▶ **Dataset content**
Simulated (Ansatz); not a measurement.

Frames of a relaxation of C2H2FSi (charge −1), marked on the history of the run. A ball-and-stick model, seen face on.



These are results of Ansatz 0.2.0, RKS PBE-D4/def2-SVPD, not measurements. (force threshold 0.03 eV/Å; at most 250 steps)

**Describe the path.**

▶ **Requirement**
Write every line of the material out again exactly.

▶ **Answer area**
Simulated (Ansatz); not a measurement.

Frames of a relaxation of C2H2FSi (charge −1), marked on the history of the run. A ball-and-stick model, seen face on.



These are results of Ansatz 0.2.0, RKS PBE-D4/def2-SVPD, not measurements. (force threshold 0.03 eV/Å; at most 250 steps)

**Describe the path.**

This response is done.